» Extracted material
########################################

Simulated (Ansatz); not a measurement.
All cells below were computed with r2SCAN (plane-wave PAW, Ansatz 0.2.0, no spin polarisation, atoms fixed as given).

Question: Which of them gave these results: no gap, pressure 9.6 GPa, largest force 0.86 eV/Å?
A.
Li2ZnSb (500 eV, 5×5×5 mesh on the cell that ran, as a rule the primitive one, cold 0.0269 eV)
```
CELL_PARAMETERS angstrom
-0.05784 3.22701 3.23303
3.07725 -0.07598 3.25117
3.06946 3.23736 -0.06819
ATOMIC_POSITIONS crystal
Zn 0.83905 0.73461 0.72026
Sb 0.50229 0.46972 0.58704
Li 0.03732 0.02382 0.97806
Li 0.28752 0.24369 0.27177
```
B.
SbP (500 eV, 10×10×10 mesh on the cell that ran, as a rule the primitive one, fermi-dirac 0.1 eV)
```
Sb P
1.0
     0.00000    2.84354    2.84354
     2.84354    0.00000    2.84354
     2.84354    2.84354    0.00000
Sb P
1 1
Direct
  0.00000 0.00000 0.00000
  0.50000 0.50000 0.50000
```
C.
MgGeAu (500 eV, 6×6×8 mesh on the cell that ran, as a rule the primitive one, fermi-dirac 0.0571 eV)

########################################

» Work instruction
Your task is to reproduce the entire listing exactly as it appears.

» Answer box
Simulated (Ansatz); not a measurement.
All cells below were computed with r2SCAN (plane-wave PAW, Ansatz 0.2.0, no spin polarisation, atoms fixed as given).

Question: Which of them gave these results: no gap, pressure 9.6 GPa, largest force 0.86 eV/Å?
A.
Li2ZnSb (500 eV, 5×5×5 mesh on the cell that ran, as a rule the primitive one, cold 0.0269 eV)
```
CELL_PARAMETERS angstrom
-0.05784 3.22701 3.23303
3.07725 -0.07598 3.25117
3.06946 3.23736 -0.06819
ATOMIC_POSITIONS crystal
Zn 0.83905 0.73461 0.72026
Sb 0.50229 0.46972 0.58704
Li 0.03732 0.02382 0.97806
Li 0.28752 0.24369 0.27177
```
B.
SbP (500 eV, 10×10×10 mesh on the cell that ran, as a rule the primitive one, fermi-dirac 0.1 eV)
```
Sb P
1.0
     0.00000    2.84354    2.84354
     2.84354    0.00000    2.84354
     2.84354    2.84354    0.00000
Sb P
1 1
Direct
  0.00000 0.00000 0.00000
  0.50000 0.50000 0.50000
```
C.
MgGeAu (500 eV, 6×6×8 mesh on the cell that ran, as a rule the primitive one, fermi-dirac 0.0571 eV)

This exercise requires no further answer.